▶ **WORK REQUEST**
Only certain lines below are wanted: those starting at the line containing "Set-up: X-rays of" and ending at the line containing "All indices obey", both included, each retyped exactly.

▶ **DATASET ENTRIES**
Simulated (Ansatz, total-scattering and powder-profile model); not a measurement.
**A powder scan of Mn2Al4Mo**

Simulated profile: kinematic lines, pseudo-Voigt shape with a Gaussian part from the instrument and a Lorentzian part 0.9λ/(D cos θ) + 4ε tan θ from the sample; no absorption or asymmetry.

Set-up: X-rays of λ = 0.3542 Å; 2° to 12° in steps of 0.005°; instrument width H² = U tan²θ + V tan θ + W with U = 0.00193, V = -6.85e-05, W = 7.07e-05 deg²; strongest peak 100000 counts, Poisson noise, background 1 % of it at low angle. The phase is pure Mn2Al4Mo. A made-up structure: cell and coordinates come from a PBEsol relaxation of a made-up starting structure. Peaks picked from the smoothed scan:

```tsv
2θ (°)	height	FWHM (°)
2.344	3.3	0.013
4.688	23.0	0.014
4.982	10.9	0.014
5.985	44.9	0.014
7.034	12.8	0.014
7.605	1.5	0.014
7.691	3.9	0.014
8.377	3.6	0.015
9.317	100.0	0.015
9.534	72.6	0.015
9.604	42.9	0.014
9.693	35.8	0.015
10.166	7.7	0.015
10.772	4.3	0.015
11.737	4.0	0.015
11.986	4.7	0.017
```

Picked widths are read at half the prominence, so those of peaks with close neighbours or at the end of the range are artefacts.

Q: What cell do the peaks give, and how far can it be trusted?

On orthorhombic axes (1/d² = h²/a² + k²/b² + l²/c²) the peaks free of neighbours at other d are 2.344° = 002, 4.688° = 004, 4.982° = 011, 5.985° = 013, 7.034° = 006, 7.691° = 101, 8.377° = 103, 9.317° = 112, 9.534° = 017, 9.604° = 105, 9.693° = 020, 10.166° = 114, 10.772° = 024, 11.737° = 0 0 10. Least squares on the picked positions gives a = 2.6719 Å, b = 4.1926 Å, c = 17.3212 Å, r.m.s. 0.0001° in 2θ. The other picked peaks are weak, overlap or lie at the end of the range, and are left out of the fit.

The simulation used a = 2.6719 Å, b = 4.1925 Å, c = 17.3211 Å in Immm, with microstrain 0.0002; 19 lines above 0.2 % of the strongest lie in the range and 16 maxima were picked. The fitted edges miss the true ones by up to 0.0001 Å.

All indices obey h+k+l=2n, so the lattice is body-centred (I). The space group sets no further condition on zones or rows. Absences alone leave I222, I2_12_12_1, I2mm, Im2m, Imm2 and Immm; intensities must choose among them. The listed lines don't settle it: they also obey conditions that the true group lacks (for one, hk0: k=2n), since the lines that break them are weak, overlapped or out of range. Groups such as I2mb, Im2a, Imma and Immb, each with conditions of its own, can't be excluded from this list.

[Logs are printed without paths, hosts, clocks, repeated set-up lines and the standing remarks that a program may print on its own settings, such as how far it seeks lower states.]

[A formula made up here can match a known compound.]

▶ **EXERCISE OUTPUT**
Set-up: X-rays of λ = 0.3542 Å; 2° to 12° in steps of 0.005°; instrument width H² = U tan²θ + V tan θ + W with U = 0.00193, V = -6.85e-05, W = 7.07e-05 deg²; strongest peak 100000 counts, Poisson noise, background 1 % of it at low angle. The phase is pure Mn2Al4Mo. A made-up structure: cell and coordinates come from a PBEsol relaxation of a made-up starting structure. Peaks picked from the smoothed scan:

```tsv
2θ (°)	height	FWHM (°)
2.344	3.3	0.013
4.688	23.0	0.014
4.982	10.9	0.014
5.985	44.9	0.014
7.034	12.8	0.014
7.605	1.5	0.014
7.691	3.9	0.014
8.377	3.6	0.015
9.317	100.0	0.015
9.534	72.6	0.015
9.604	42.9	0.014
9.693	35.8	0.015
10.166	7.7	0.015
10.772	4.3	0.015
11.737	4.0	0.015
11.986	4.7	0.017
```

Picked widths are read at half the prominence, so those of peaks with close neighbours or at the end of the range are artefacts.

Q: What cell do the peaks give, and how far can it be trusted?

On orthorhombic axes (1/d² = h²/a² + k²/b² + l²/c²) the peaks free of neighbours at other d are 2.344° = 002, 4.688° = 004, 4.982° = 011, 5.985° = 013, 7.034° = 006, 7.691° = 101, 8.377° = 103, 9.317° = 112, 9.534° = 017, 9.604° = 105, 9.693° = 020, 10.166° = 114, 10.772° = 024, 11.737° = 0 0 10. Least squares on the picked positions gives a = 2.6719 Å, b = 4.1926 Å, c = 17.3212 Å, r.m.s. 0.0001° in 2θ. The other picked peaks are weak, overlap or lie at the end of the range, and are left out of the fit.

The simulation used a = 2.6719 Å, b = 4.1925 Å, c = 17.3211 Å in Immm, with microstrain 0.0002; 19 lines above 0.2 % of the strongest lie in the range and 16 maxima were picked. The fitted edges miss the true ones by up to 0.0001 Å.

All indices obey h+k+l=2n, so the lattice is body-centred (I). The space group sets no further condition on zones or rows. Absences alone leave I222, I2_12_12_1, I2mm, Im2m, Imm2 and Immm; intensities must choose among them. The listed lines don't settle it: they also obey conditions that the true group lacks (for one, hk0: k=2n), since the lines that break them are weak, overlapped or out of range. Groups such as I2mb, Im2a, Imma and Immb, each with conditions of its own, can't be excluded from this list.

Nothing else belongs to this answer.